- - -

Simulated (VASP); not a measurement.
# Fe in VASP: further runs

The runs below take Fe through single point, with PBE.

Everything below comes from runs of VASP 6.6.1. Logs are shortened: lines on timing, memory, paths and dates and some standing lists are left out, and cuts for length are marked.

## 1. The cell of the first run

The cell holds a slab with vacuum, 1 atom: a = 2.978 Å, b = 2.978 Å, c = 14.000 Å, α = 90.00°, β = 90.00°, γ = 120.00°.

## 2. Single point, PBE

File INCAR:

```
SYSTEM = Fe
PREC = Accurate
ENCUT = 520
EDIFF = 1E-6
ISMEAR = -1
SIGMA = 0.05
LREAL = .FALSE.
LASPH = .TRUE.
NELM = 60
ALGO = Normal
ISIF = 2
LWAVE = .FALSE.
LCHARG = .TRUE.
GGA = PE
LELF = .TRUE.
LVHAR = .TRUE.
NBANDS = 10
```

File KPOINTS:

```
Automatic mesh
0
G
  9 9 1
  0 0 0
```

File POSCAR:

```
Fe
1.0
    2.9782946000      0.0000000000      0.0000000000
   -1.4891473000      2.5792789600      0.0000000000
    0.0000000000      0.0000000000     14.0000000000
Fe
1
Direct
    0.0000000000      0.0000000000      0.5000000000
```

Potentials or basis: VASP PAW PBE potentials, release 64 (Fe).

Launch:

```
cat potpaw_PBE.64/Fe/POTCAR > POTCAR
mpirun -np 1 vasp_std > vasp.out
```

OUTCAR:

- - -

Requirement:
The full listing above should be retyped without any alteration.

Exercise result:
Simulated (VASP); not a measurement.
# Fe in VASP: further runs

The runs below take Fe through single point, with PBE.

Everything below comes from runs of VASP 6.6.1. Logs are shortened: lines on timing, memory, paths and dates and some standing lists are left out, and cuts for length are marked.

## 1. The cell of the first run

The cell holds a slab with vacuum, 1 atom: a = 2.978 Å, b = 2.978 Å, c = 14.000 Å, α = 90.00°, β = 90.00°, γ = 120.00°.

## 2. Single point, PBE

File INCAR:

```
SYSTEM = Fe
PREC = Accurate
ENCUT = 520
EDIFF = 1E-6
ISMEAR = -1
SIGMA = 0.05
LREAL = .FALSE.
LASPH = .TRUE.
NELM = 60
ALGO = Normal
ISIF = 2
LWAVE = .FALSE.
LCHARG = .TRUE.
GGA = PE
LELF = .TRUE.
LVHAR = .TRUE.
NBANDS = 10
```

File KPOINTS:

```
Automatic mesh
0
G
  9 9 1
  0 0 0
```

File POSCAR:

```
Fe
1.0
    2.9782946000      0.0000000000      0.0000000000
   -1.4891473000      2.5792789600      0.0000000000
    0.0000000000      0.0000000000     14.0000000000
Fe
1
Direct
    0.0000000000      0.0000000000      0.5000000000
```

Potentials or basis: VASP PAW PBE potentials, release 64 (Fe).

Launch:

```
cat potpaw_PBE.64/Fe/POTCAR > POTCAR
mpirun -np 1 vasp_std > vasp.out
```

OUTCAR:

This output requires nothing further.